· · · · ·

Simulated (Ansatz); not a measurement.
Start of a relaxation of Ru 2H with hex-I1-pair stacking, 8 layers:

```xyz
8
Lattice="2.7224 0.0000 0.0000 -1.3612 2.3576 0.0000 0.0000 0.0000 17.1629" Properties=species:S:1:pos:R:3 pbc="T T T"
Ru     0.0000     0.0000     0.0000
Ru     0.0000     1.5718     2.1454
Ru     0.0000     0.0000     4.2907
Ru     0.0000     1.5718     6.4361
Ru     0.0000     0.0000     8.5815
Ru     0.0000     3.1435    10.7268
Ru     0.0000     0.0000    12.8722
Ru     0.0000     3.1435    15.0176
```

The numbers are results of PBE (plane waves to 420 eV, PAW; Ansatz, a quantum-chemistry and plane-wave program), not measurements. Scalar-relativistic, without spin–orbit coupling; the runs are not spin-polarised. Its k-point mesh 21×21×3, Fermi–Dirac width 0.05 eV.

· · · · ·

Requirement> Every entry must appear in the answer, reproduced exactly.

Exercise result>
Simulated (Ansatz); not a measurement.
Start of a relaxation of Ru 2H with hex-I1-pair stacking, 8 layers:

```xyz
8
Lattice="2.7224 0.0000 0.0000 -1.3612 2.3576 0.0000 0.0000 0.0000 17.1629" Properties=species:S:1:pos:R:3 pbc="T T T"
Ru     0.0000     0.0000     0.0000
Ru     0.0000     1.5718     2.1454
Ru     0.0000     0.0000     4.2907
Ru     0.0000     1.5718     6.4361
Ru     0.0000     0.0000     8.5815
Ru     0.0000     3.1435    10.7268
Ru     0.0000     0.0000    12.8722
Ru     0.0000     3.1435    15.0176
```

The numbers are results of PBE (plane waves to 420 eV, PAW; Ansatz, a quantum-chemistry and plane-wave program), not measurements. Scalar-relativistic, without spin–orbit coupling; the runs are not spin-polarised. Its k-point mesh 21×21×3, Fermi–Dirac width 0.05 eV.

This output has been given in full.